## Assigned task
Give every line of the listing word for word, beginning at the first and including the line with "a periodic image.*" as the last.

## Entries shown
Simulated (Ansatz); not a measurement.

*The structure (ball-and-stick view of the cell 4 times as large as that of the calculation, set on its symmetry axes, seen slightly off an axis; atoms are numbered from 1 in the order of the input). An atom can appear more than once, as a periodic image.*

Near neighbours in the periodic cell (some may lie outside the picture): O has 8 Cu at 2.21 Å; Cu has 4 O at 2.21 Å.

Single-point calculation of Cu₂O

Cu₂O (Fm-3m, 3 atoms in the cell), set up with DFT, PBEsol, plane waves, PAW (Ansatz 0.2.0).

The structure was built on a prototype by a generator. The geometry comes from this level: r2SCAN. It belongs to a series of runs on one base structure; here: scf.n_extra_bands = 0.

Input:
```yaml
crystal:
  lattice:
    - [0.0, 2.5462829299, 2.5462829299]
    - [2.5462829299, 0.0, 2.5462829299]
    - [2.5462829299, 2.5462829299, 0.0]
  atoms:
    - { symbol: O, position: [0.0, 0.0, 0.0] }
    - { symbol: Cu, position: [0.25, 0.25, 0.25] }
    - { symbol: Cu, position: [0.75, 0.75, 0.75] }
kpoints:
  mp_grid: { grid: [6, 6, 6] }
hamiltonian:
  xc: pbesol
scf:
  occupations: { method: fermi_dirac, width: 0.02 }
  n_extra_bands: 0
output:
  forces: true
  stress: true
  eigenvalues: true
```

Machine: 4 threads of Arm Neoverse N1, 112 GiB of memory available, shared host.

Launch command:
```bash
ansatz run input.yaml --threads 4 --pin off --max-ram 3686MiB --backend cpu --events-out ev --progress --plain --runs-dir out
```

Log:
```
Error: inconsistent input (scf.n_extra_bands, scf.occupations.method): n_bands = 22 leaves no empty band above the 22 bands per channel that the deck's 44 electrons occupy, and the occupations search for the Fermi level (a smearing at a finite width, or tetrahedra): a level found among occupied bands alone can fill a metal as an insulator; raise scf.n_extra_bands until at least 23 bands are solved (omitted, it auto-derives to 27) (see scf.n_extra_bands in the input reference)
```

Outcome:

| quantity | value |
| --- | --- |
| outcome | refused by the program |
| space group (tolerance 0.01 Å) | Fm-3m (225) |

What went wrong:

## Answer area
Simulated (Ansatz); not a measurement.

*The structure (ball-and-stick view of the cell 4 times as large as that of the calculation, set on its symmetry axes, seen slightly off an axis; atoms are numbered from 1 in the order of the input). An atom can appear more than once, as a periodic image.*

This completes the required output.